__BRIEF__: The expected result is the material below, reproduced exactly from its first line through the line containing "Question: Propose a".

__EXERCISE DATA__:
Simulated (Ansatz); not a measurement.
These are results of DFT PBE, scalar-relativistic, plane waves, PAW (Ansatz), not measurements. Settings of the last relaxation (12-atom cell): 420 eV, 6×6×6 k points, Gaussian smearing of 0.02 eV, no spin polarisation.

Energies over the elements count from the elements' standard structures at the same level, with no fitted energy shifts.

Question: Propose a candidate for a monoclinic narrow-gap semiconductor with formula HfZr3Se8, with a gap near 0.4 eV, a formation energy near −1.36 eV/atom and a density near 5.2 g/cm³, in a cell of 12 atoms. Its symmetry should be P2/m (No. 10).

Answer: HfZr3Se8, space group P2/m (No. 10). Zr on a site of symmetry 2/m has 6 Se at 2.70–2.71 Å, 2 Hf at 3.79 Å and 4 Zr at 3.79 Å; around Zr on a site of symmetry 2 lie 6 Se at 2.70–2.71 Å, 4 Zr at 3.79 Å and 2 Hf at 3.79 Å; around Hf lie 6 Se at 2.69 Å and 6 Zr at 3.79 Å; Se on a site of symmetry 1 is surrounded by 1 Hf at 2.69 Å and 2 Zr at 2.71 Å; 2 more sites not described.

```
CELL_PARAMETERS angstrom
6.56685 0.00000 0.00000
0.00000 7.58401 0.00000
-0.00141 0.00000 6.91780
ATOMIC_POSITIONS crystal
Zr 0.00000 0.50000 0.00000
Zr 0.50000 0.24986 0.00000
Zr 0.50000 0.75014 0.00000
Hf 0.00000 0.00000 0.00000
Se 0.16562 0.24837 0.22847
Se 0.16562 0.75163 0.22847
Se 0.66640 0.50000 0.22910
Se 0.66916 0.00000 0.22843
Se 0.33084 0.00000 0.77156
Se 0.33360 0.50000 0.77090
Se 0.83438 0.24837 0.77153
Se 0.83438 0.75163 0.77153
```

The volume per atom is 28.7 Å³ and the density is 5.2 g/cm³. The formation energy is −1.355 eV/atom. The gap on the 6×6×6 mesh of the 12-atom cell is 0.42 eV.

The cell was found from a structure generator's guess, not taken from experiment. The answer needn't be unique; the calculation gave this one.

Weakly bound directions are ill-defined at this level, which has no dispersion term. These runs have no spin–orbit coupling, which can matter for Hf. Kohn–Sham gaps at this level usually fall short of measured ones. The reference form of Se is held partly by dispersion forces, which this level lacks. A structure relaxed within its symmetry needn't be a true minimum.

__WORKED SOLUTION__:
Simulated (Ansatz); not a measurement.
These are results of DFT PBE, scalar-relativistic, plane waves, PAW (Ansatz), not measurements. Settings of the last relaxation (12-atom cell): 420 eV, 6×6×6 k points, Gaussian smearing of 0.02 eV, no spin polarisation.

Energies over the elements count from the elements' standard structures at the same level, with no fitted energy shifts.

Question: Propose a candidate for a monoclinic narrow-gap semiconductor with formula HfZr3Se8, with a gap near 0.4 eV, a formation energy near −1.36 eV/atom and a density near 5.2 g/cm³, in a cell of 12 atoms. Its symmetry should be P2/m (No. 10).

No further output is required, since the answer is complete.